______

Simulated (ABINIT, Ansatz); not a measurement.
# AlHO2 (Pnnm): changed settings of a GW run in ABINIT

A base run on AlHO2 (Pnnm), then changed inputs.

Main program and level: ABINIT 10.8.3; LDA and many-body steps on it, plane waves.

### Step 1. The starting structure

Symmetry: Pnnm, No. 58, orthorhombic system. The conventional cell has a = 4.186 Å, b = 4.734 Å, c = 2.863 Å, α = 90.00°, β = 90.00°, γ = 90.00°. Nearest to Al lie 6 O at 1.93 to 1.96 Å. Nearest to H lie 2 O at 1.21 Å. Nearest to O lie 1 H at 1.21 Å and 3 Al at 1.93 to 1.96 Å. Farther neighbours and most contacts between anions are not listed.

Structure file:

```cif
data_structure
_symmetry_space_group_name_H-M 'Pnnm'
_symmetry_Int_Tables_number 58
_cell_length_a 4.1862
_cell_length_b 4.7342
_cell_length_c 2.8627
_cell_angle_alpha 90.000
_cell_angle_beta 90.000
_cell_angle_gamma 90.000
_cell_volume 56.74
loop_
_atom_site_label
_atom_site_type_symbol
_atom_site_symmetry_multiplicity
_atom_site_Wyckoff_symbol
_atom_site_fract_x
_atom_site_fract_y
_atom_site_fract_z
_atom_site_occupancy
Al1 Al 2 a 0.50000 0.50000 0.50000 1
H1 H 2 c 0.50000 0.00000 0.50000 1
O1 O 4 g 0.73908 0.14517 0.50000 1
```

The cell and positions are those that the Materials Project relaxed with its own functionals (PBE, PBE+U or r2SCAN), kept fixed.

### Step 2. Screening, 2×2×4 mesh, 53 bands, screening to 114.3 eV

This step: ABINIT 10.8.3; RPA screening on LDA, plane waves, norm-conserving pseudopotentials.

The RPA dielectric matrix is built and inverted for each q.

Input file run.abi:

______

*Action item:* Your answer must consist solely of the lines above between the line holding "This step: ABINIT" and the line holding "The RPA dielectric", inclusive, copied exactly.

*Answer space:*
This step: ABINIT 10.8.3; RPA screening on LDA, plane waves, norm-conserving pseudopotentials.

The RPA dielectric matrix is built and inverted for each q.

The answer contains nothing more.